== Given entries ==
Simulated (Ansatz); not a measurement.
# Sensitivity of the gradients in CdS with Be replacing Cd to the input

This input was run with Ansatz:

== Activity ==
Starting at the first line of the records, print each line exactly, stopping after the line that contains "# Sensitivity of".

== Task output ==
Simulated (Ansatz); not a measurement.
# Sensitivity of the gradients in CdS with Be replacing Cd to the input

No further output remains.